* [EXERCISE]: Retype the listing exactly, so that the copy matches it line for line.

* [DATA EXTRACT]:
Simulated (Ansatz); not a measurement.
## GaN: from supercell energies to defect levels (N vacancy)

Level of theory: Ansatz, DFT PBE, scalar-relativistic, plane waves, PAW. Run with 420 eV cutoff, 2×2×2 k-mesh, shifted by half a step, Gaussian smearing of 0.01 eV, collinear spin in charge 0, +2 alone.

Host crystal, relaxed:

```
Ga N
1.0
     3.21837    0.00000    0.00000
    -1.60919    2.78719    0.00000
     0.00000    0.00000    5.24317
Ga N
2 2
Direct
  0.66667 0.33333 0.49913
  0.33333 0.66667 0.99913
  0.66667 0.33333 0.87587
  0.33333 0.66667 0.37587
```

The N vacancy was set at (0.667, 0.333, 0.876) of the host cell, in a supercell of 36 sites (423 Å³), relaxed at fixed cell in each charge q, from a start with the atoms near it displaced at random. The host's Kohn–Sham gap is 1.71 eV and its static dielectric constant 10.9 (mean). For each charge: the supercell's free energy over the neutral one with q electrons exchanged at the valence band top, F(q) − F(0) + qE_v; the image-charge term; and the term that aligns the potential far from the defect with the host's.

* [TASK SOLUTION]:
Simulated (Ansatz); not a measurement.
## GaN: from supercell energies to defect levels (N vacancy)

Level of theory: Ansatz, DFT PBE, scalar-relativistic, plane waves, PAW. Run with 420 eV cutoff, 2×2×2 k-mesh, shifted by half a step, Gaussian smearing of 0.01 eV, collinear spin in charge 0, +2 alone.

Host crystal, relaxed:

```
Ga N
1.0
     3.21837    0.00000    0.00000
    -1.60919    2.78719    0.00000
     0.00000    0.00000    5.24317
Ga N
2 2
Direct
  0.66667 0.33333 0.49913
  0.33333 0.66667 0.99913
  0.66667 0.33333 0.87587
  0.33333 0.66667 0.37587
```

The N vacancy was set at (0.667, 0.333, 0.876) of the host cell, in a supercell of 36 sites (423 Å³), relaxed at fixed cell in each charge q, from a start with the atoms near it displaced at random. The host's Kohn–Sham gap is 1.71 eV and its static dielectric constant 10.9 (mean). For each charge: the supercell's free energy over the neutral one with q electrons exchanged at the valence band top, F(q) − F(0) + qE_v; the image-charge term; and the term that aligns the potential far from the defect with the host's.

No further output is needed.